_Supplied data_.
--------------------------------------------------

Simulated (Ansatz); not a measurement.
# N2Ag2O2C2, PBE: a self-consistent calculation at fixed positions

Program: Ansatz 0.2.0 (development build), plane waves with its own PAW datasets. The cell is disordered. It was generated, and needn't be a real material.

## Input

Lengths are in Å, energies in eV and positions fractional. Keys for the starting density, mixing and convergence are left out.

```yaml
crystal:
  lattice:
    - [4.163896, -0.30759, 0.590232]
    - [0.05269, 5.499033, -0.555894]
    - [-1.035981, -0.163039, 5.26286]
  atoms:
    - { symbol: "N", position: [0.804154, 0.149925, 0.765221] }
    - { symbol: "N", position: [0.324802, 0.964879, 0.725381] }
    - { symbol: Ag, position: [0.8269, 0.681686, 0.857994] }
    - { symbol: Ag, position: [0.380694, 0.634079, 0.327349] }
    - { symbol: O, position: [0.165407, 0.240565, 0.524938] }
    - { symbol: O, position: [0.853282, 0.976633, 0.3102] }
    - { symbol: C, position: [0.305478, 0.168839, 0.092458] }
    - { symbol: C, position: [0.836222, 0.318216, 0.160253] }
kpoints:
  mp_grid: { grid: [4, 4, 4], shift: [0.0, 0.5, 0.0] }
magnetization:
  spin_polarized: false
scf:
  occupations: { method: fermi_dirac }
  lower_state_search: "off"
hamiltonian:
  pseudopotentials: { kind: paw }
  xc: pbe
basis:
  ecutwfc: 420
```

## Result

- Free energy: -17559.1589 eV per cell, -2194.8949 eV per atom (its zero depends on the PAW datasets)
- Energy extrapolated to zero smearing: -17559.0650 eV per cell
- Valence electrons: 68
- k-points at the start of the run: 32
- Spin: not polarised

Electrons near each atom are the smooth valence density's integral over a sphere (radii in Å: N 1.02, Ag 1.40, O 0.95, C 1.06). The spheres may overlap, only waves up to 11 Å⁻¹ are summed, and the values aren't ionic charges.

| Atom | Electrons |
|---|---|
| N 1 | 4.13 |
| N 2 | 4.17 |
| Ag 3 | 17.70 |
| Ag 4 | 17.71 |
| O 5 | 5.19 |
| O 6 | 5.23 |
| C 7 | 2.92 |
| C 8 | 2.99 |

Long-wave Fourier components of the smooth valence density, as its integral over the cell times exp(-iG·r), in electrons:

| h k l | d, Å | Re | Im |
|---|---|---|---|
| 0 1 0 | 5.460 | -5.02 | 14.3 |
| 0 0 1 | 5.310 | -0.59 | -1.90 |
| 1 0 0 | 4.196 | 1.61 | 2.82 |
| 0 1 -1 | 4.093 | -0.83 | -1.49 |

--------------------------------------------------

_Work order_. Please copy exactly the lines from the first line of the records above through the line containing "# N2Ag2O2C2, PBE: a", including both, and nothing more.

_Written solution_.
Simulated (Ansatz); not a measurement.
# N2Ag2O2C2, PBE: a self-consistent calculation at fixed positions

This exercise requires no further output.